• **Activity**:
Reproduce the first line of the material below and each line after it, exactly, through the line containing "A: One input", and give nothing more.

*** Opening of Dataset extract ***

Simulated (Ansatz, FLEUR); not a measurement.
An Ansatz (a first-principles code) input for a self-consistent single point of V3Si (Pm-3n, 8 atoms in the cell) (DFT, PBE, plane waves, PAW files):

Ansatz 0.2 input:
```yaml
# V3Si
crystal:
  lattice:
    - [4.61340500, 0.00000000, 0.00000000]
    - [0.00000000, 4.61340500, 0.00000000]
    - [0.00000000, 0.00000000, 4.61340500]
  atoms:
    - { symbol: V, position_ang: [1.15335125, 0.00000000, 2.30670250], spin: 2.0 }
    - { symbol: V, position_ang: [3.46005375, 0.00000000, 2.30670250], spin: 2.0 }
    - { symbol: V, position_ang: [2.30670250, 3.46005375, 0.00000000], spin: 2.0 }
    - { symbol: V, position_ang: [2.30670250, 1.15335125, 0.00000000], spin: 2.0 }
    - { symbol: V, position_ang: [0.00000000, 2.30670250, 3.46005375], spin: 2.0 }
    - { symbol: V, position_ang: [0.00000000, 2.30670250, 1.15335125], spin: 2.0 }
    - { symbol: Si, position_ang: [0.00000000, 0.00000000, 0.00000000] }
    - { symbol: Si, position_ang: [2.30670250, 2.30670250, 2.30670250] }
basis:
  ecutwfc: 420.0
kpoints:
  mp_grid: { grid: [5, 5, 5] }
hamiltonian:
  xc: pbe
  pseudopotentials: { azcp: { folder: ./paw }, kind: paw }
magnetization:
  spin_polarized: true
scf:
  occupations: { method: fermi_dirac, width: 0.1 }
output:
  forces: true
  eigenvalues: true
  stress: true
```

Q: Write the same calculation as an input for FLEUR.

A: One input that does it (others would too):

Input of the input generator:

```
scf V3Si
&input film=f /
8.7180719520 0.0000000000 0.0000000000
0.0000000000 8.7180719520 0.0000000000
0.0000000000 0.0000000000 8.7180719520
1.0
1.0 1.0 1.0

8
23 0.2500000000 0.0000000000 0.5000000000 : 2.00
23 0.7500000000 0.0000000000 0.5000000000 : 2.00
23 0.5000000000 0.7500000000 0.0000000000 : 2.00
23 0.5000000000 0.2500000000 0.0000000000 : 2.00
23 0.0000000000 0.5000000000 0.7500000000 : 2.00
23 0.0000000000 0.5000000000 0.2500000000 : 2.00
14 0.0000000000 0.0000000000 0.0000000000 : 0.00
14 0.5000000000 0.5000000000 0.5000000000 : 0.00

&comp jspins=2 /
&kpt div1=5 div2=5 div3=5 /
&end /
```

*** Close of Dataset extract ***

• **Exercise answer**:
Simulated (Ansatz, FLEUR); not a measurement.
An Ansatz (a first-principles code) input for a self-consistent single point of V3Si (Pm-3n, 8 atoms in the cell) (DFT, PBE, plane waves, PAW files):

Ansatz 0.2 input:
```yaml
# V3Si
crystal:
  lattice:
    - [4.61340500, 0.00000000, 0.00000000]
    - [0.00000000, 4.61340500, 0.00000000]
    - [0.00000000, 0.00000000, 4.61340500]
  atoms:
    - { symbol: V, position_ang: [1.15335125, 0.00000000, 2.30670250], spin: 2.0 }
    - { symbol: V, position_ang: [3.46005375, 0.00000000, 2.30670250], spin: 2.0 }
    - { symbol: V, position_ang: [2.30670250, 3.46005375, 0.00000000], spin: 2.0 }
    - { symbol: V, position_ang: [2.30670250, 1.15335125, 0.00000000], spin: 2.0 }
    - { symbol: V, position_ang: [0.00000000, 2.30670250, 3.46005375], spin: 2.0 }
    - { symbol: V, position_ang: [0.00000000, 2.30670250, 1.15335125], spin: 2.0 }
    - { symbol: Si, position_ang: [0.00000000, 0.00000000, 0.00000000] }
    - { symbol: Si, position_ang: [2.30670250, 2.30670250, 2.30670250] }
basis:
  ecutwfc: 420.0
kpoints:
  mp_grid: { grid: [5, 5, 5] }
hamiltonian:
  xc: pbe
  pseudopotentials: { azcp: { folder: ./paw }, kind: paw }
magnetization:
  spin_polarized: true
scf:
  occupations: { method: fermi_dirac, width: 0.1 }
output:
  forces: true
  eigenvalues: true
  stress: true
```

Q: Write the same calculation as an input for FLEUR.

A: One input that does it (others would too):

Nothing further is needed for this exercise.